Segment Start: Provided information

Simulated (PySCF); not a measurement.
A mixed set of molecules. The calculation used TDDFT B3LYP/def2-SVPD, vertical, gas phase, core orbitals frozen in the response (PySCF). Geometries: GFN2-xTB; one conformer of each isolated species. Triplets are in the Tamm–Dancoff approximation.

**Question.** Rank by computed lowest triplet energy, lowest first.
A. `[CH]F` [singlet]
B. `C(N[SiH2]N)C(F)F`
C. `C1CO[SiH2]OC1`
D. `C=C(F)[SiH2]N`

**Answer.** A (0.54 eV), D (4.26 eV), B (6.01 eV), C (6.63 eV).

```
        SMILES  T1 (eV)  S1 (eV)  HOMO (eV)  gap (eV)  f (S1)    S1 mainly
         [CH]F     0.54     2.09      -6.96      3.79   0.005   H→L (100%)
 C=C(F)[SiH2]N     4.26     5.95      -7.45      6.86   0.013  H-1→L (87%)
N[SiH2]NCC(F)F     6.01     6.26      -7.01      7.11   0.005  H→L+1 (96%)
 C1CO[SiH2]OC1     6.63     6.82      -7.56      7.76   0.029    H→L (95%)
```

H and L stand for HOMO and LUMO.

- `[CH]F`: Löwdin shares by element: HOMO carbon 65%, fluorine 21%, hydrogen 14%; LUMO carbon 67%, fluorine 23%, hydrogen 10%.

Segment End: Provided information

## Exercise
Repeat each record verbatim.

## Solution
Simulated (PySCF); not a measurement.
A mixed set of molecules. The calculation used TDDFT B3LYP/def2-SVPD, vertical, gas phase, core orbitals frozen in the response (PySCF). Geometries: GFN2-xTB; one conformer of each isolated species. Triplets are in the Tamm–Dancoff approximation.

**Question.** Rank by computed lowest triplet energy, lowest first.
A. `[CH]F` [singlet]
B. `C(N[SiH2]N)C(F)F`
C. `C1CO[SiH2]OC1`
D. `C=C(F)[SiH2]N`

**Answer.** A (0.54 eV), D (4.26 eV), B (6.01 eV), C (6.63 eV).

```
        SMILES  T1 (eV)  S1 (eV)  HOMO (eV)  gap (eV)  f (S1)    S1 mainly
         [CH]F     0.54     2.09      -6.96      3.79   0.005   H→L (100%)
 C=C(F)[SiH2]N     4.26     5.95      -7.45      6.86   0.013  H-1→L (87%)
N[SiH2]NCC(F)F     6.01     6.26      -7.01      7.11   0.005  H→L+1 (96%)
 C1CO[SiH2]OC1     6.63     6.82      -7.56      7.76   0.029    H→L (95%)
```

H and L stand for HOMO and LUMO.

- `[CH]F`: Löwdin shares by element: HOMO carbon 65%, fluorine 21%, hydrogen 14%; LUMO carbon 67%, fluorine 23%, hydrogen 10%.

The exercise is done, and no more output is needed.